Records supplied:
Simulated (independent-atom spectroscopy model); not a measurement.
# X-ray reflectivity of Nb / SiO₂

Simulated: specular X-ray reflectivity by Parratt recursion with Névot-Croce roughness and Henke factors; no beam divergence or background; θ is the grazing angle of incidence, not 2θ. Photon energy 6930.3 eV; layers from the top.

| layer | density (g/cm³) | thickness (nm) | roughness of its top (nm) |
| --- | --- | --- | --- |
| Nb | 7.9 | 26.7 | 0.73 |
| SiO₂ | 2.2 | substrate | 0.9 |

Brief: Keep every word the same. Retype all the material.

Problem solution:
Simulated (independent-atom spectroscopy model); not a measurement.
# X-ray reflectivity of Nb / SiO₂

Simulated: specular X-ray reflectivity by Parratt recursion with Névot-Croce roughness and Henke factors; no beam divergence or background; θ is the grazing angle of incidence, not 2θ. Photon energy 6930.3 eV; layers from the top.

| layer | density (g/cm³) | thickness (nm) | roughness of its top (nm) |
| --- | --- | --- | --- |
| Nb | 7.9 | 26.7 | 0.73 |
| SiO₂ | 2.2 | substrate | 0.9 |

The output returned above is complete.